▸ **Work task**: Give the data again exactly as it appears.

** Information shown follows **

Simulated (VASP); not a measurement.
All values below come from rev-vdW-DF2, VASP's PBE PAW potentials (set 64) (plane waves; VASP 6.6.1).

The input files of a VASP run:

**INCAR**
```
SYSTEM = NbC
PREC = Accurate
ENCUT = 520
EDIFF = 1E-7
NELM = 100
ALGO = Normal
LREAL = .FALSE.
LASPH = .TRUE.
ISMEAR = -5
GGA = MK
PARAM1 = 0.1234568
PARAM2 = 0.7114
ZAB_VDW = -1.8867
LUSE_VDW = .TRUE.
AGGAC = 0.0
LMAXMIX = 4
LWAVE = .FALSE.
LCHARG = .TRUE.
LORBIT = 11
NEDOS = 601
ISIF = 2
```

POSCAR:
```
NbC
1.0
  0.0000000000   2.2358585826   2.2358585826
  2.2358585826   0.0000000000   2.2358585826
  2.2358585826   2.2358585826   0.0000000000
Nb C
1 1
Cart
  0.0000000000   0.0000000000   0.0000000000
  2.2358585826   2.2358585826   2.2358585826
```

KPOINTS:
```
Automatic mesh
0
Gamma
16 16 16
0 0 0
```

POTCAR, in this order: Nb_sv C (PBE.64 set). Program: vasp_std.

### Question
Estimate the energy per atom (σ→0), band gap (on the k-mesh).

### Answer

** End of Information shown **

▸ **Response box**:
Simulated (VASP); not a measurement.
All values below come from rev-vdW-DF2, VASP's PBE PAW potentials (set 64) (plane waves; VASP 6.6.1).

The input files of a VASP run:

**INCAR**
```
SYSTEM = NbC
PREC = Accurate
ENCUT = 520
EDIFF = 1E-7
NELM = 100
ALGO = Normal
LREAL = .FALSE.
LASPH = .TRUE.
ISMEAR = -5
GGA = MK
PARAM1 = 0.1234568
PARAM2 = 0.7114
ZAB_VDW = -1.8867
LUSE_VDW = .TRUE.
AGGAC = 0.0
LMAXMIX = 4
LWAVE = .FALSE.
LCHARG = .TRUE.
LORBIT = 11
NEDOS = 601
ISIF = 2
```

POSCAR:
```
NbC
1.0
  0.0000000000   2.2358585826   2.2358585826
  2.2358585826   0.0000000000   2.2358585826
  2.2358585826   2.2358585826   0.0000000000
Nb C
1 1
Cart
  0.0000000000   0.0000000000   0.0000000000
  2.2358585826   2.2358585826   2.2358585826
```

KPOINTS:
```
Automatic mesh
0
Gamma
16 16 16
0 0 0
```

POTCAR, in this order: Nb_sv C (PBE.64 set). Program: vasp_std.

### Question
Estimate the energy per atom (σ→0), band gap (on the k-mesh).

### Answer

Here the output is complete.